== EXERCISE ==
Please return the lines of the data below, word for word, from the first line through the line containing "- CCSD(T)/cc-pV(Q+d)Z, barrier: -16.31".

== DATASET EXTRACT ==
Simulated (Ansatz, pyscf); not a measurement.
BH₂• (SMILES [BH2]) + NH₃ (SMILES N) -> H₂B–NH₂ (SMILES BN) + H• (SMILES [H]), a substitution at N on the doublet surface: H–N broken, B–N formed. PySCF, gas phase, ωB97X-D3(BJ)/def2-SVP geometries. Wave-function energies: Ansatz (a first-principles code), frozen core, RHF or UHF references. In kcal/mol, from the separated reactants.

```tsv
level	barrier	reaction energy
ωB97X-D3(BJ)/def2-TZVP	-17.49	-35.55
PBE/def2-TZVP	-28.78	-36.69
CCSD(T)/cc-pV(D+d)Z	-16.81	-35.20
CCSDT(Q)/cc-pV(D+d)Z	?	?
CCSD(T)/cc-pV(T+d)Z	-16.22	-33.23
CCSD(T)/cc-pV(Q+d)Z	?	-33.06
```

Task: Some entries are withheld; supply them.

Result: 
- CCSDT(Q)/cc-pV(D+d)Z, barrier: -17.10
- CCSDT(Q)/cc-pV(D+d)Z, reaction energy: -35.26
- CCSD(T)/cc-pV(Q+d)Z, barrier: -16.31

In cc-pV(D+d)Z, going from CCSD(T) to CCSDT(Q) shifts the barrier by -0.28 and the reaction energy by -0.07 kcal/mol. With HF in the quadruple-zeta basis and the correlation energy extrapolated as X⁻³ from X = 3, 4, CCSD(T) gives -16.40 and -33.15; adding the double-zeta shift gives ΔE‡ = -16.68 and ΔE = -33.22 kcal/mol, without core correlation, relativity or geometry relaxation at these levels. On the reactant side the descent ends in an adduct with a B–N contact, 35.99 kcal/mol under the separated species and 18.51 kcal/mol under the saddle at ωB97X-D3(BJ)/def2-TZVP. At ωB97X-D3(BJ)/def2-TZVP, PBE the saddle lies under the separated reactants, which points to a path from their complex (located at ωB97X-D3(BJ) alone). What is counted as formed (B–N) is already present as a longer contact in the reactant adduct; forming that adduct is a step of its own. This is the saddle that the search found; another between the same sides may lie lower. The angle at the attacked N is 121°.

== EXERCISE SOLUTION ==
Simulated (Ansatz, pyscf); not a measurement.
BH₂• (SMILES [BH2]) + NH₃ (SMILES N) -> H₂B–NH₂ (SMILES BN) + H• (SMILES [H]), a substitution at N on the doublet surface: H–N broken, B–N formed. PySCF, gas phase, ωB97X-D3(BJ)/def2-SVP geometries. Wave-function energies: Ansatz (a first-principles code), frozen core, RHF or UHF references. In kcal/mol, from the separated reactants.

```tsv
level	barrier	reaction energy
ωB97X-D3(BJ)/def2-TZVP	-17.49	-35.55
PBE/def2-TZVP	-28.78	-36.69
CCSD(T)/cc-pV(D+d)Z	-16.81	-35.20
CCSDT(Q)/cc-pV(D+d)Z	?	?
CCSD(T)/cc-pV(T+d)Z	-16.22	-33.23
CCSD(T)/cc-pV(Q+d)Z	?	-33.06
```

Task: Some entries are withheld; supply them.

Result: 
- CCSDT(Q)/cc-pV(D+d)Z, barrier: -17.10
- CCSDT(Q)/cc-pV(D+d)Z, reaction energy: -35.26
- CCSD(T)/cc-pV(Q+d)Z, barrier: -16.31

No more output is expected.